— Given entries —
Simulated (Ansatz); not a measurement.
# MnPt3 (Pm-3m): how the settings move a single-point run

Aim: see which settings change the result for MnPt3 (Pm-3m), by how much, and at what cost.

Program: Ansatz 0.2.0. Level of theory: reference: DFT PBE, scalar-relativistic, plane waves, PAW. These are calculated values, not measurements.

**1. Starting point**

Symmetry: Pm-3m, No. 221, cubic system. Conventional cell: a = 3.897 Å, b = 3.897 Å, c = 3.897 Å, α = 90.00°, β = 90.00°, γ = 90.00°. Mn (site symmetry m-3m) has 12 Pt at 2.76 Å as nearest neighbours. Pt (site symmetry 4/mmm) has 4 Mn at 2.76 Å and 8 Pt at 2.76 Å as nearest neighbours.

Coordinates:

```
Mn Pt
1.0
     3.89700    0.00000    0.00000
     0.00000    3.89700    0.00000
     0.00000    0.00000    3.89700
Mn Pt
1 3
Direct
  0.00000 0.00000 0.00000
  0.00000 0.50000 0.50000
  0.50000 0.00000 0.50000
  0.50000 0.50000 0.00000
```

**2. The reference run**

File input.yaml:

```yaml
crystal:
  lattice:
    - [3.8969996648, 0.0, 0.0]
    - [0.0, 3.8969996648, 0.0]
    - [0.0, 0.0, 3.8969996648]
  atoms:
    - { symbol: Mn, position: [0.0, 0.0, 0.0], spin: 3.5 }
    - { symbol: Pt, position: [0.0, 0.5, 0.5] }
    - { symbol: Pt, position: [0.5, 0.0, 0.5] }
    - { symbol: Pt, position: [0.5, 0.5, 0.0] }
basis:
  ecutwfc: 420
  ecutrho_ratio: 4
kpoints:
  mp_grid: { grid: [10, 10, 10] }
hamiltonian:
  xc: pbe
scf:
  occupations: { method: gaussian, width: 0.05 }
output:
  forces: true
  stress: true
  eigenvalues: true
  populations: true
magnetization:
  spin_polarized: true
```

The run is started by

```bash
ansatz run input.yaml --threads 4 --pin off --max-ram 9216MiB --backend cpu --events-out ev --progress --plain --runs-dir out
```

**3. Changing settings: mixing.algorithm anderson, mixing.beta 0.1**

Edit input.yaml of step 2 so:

— Action item —
Quote the data above from the line containing "Aim: see which" to the line containing "Program: Ansatz 0.2.0.", inclusive, and stop.

— Exercise output —
Aim: see which settings change the result for MnPt3 (Pm-3m), by how much, and at what cost.

Program: Ansatz 0.2.0. Level of theory: reference: DFT PBE, scalar-relativistic, plane waves, PAW. These are calculated values, not measurements.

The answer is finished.